-----
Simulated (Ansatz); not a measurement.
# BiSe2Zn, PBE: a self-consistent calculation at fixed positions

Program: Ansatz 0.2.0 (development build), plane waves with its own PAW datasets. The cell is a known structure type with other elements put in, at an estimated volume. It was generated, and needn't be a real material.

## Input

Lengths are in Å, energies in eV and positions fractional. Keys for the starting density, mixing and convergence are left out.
-----

# WORK ORDER:
Restate the entries above. Match them exactly.

# WRITTEN ANSWER:
Simulated (Ansatz); not a measurement.
# BiSe2Zn, PBE: a self-consistent calculation at fixed positions

Program: Ansatz 0.2.0 (development build), plane waves with its own PAW datasets. The cell is a known structure type with other elements put in, at an estimated volume. It was generated, and needn't be a real material.

## Input

Lengths are in Å, energies in eV and positions fractional. Keys for the starting density, mixing and convergence are left out.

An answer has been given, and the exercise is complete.